Requirement »
A full and exact copy of the listing that follows is needed.

--- Material shown Enclosed Below ---

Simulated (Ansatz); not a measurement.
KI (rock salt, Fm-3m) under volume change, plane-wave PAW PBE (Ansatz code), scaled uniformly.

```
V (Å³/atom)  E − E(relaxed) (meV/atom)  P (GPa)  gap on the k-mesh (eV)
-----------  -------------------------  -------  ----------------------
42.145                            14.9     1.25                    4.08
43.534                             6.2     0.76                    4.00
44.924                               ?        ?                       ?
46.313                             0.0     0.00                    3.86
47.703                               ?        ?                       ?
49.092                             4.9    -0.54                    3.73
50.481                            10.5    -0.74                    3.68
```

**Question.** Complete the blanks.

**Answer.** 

--- End of Enclosed Material shown ---

Task result »
Simulated (Ansatz); not a measurement.
KI (rock salt, Fm-3m) under volume change, plane-wave PAW PBE (Ansatz code), scaled uniformly.

```
V (Å³/atom)  E − E(relaxed) (meV/atom)  P (GPa)  gap on the k-mesh (eV)
-----------  -------------------------  -------  ----------------------
42.145                            14.9     1.25                    4.08
43.534                             6.2     0.76                    4.00
44.924                               ?        ?                       ?
46.313                             0.0     0.00                    3.86
47.703                               ?        ?                       ?
49.092                             4.9    -0.54                    3.73
50.481                            10.5    -0.74                    3.68
```

**Question.** Complete the blanks.

**Answer.** 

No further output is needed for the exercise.